### Information provided

::::::::::

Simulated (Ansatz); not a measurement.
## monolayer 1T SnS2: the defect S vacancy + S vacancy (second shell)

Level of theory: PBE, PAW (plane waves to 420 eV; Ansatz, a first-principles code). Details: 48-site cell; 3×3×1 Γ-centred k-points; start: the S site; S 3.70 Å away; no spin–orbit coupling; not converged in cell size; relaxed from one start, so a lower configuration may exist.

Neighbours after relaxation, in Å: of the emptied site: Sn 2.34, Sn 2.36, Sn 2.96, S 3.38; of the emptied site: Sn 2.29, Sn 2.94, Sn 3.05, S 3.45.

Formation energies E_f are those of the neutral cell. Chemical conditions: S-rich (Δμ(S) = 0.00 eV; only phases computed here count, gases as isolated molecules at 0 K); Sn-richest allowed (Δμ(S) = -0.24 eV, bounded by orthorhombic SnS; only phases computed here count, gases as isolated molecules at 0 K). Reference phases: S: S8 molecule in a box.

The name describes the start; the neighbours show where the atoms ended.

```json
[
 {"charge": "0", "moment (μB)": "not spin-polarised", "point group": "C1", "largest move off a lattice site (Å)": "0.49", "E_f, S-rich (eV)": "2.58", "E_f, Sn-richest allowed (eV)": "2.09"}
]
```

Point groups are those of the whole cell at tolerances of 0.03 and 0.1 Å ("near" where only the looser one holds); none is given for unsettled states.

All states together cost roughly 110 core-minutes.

::::::::::

### Activity
From the top of the material above, please transcribe each line exactly. Include the line with "Point groups are" and end there.

### Written reply
Simulated (Ansatz); not a measurement.
## monolayer 1T SnS2: the defect S vacancy + S vacancy (second shell)

Level of theory: PBE, PAW (plane waves to 420 eV; Ansatz, a first-principles code). Details: 48-site cell; 3×3×1 Γ-centred k-points; start: the S site; S 3.70 Å away; no spin–orbit coupling; not converged in cell size; relaxed from one start, so a lower configuration may exist.

Neighbours after relaxation, in Å: of the emptied site: Sn 2.34, Sn 2.36, Sn 2.96, S 3.38; of the emptied site: Sn 2.29, Sn 2.94, Sn 3.05, S 3.45.

Formation energies E_f are those of the neutral cell. Chemical conditions: S-rich (Δμ(S) = 0.00 eV; only phases computed here count, gases as isolated molecules at 0 K); Sn-richest allowed (Δμ(S) = -0.24 eV, bounded by orthorhombic SnS; only phases computed here count, gases as isolated molecules at 0 K). Reference phases: S: S8 molecule in a box.

The name describes the start; the neighbours show where the atoms ended.

```json
[
 {"charge": "0", "moment (μB)": "not spin-polarised", "point group": "C1", "largest move off a lattice site (Å)": "0.49", "E_f, S-rich (eV)": "2.58", "E_f, Sn-richest allowed (eV)": "2.09"}
]
```

Point groups are those of the whole cell at tolerances of 0.03 and 0.1 Å ("near" where only the looser one holds); none is given for unsettled states.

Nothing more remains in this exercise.